## [Action item]
Please repeat each entry. Match every word exactly.

#### Dataset excerpts ####

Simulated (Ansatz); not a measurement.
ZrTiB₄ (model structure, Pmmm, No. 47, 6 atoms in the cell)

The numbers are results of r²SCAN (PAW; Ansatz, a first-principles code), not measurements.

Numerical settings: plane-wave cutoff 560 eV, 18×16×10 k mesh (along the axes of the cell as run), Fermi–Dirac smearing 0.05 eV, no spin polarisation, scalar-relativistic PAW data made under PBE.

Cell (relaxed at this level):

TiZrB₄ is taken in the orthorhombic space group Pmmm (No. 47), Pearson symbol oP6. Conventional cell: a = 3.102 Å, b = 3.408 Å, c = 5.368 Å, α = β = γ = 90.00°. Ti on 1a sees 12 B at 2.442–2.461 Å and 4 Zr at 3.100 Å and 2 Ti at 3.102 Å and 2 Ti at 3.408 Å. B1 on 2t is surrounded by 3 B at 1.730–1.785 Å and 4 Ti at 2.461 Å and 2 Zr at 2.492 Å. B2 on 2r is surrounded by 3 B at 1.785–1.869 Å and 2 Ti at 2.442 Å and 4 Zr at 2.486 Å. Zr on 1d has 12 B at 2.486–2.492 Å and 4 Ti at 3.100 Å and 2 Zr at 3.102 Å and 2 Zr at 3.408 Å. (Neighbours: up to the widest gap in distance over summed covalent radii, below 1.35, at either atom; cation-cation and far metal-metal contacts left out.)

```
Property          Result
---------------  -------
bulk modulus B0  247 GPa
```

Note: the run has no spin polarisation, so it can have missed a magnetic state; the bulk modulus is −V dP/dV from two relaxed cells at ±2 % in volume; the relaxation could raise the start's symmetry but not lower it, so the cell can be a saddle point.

####

## [Task answer]
Simulated (Ansatz); not a measurement.
ZrTiB₄ (model structure, Pmmm, No. 47, 6 atoms in the cell)

The numbers are results of r²SCAN (PAW; Ansatz, a first-principles code), not measurements.

Numerical settings: plane-wave cutoff 560 eV, 18×16×10 k mesh (along the axes of the cell as run), Fermi–Dirac smearing 0.05 eV, no spin polarisation, scalar-relativistic PAW data made under PBE.

Cell (relaxed at this level):

TiZrB₄ is taken in the orthorhombic space group Pmmm (No. 47), Pearson symbol oP6. Conventional cell: a = 3.102 Å, b = 3.408 Å, c = 5.368 Å, α = β = γ = 90.00°. Ti on 1a sees 12 B at 2.442–2.461 Å and 4 Zr at 3.100 Å and 2 Ti at 3.102 Å and 2 Ti at 3.408 Å. B1 on 2t is surrounded by 3 B at 1.730–1.785 Å and 4 Ti at 2.461 Å and 2 Zr at 2.492 Å. B2 on 2r is surrounded by 3 B at 1.785–1.869 Å and 2 Ti at 2.442 Å and 4 Zr at 2.486 Å. Zr on 1d has 12 B at 2.486–2.492 Å and 4 Ti at 3.100 Å and 2 Zr at 3.102 Å and 2 Zr at 3.408 Å. (Neighbours: up to the widest gap in distance over summed covalent radii, below 1.35, at either atom; cation-cation and far metal-metal contacts left out.)

```
Property          Result
---------------  -------
bulk modulus B0  247 GPa
```

Note: the run has no spin polarisation, so it can have missed a magnetic state; the bulk modulus is −V dP/dV from two relaxed cells at ±2 % in volume; the relaxation could raise the start's symmetry but not lower it, so the cell can be a saddle point.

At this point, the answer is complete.